#### Record excerpts:
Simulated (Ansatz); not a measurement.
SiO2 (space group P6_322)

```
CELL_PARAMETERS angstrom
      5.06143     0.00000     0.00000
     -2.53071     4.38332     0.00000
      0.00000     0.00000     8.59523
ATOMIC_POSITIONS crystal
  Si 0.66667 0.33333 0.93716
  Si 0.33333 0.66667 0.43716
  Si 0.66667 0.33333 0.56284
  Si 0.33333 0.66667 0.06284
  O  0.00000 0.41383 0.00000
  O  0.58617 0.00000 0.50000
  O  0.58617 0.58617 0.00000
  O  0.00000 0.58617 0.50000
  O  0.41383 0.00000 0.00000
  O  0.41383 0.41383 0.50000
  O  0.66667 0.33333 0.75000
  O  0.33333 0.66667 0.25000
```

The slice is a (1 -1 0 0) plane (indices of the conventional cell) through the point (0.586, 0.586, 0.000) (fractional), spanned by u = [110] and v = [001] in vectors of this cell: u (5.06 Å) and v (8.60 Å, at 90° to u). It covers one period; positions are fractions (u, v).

#### Work task:
Set down each entry exactly, leaving none out.

#### Written answer:
Simulated (Ansatz); not a measurement.
SiO2 (space group P6_322)

```
CELL_PARAMETERS angstrom
      5.06143     0.00000     0.00000
     -2.53071     4.38332     0.00000
      0.00000     0.00000     8.59523
ATOMIC_POSITIONS crystal
  Si 0.66667 0.33333 0.93716
  Si 0.33333 0.66667 0.43716
  Si 0.66667 0.33333 0.56284
  Si 0.33333 0.66667 0.06284
  O  0.00000 0.41383 0.00000
  O  0.58617 0.00000 0.50000
  O  0.58617 0.58617 0.00000
  O  0.00000 0.58617 0.50000
  O  0.41383 0.00000 0.00000
  O  0.41383 0.41383 0.50000
  O  0.66667 0.33333 0.75000
  O  0.33333 0.66667 0.25000
```

The slice is a (1 -1 0 0) plane (indices of the conventional cell) through the point (0.586, 0.586, 0.000) (fractional), spanned by u = [110] and v = [001] in vectors of this cell: u (5.06 Å) and v (8.60 Å, at 90° to u). It covers one period; positions are fractions (u, v).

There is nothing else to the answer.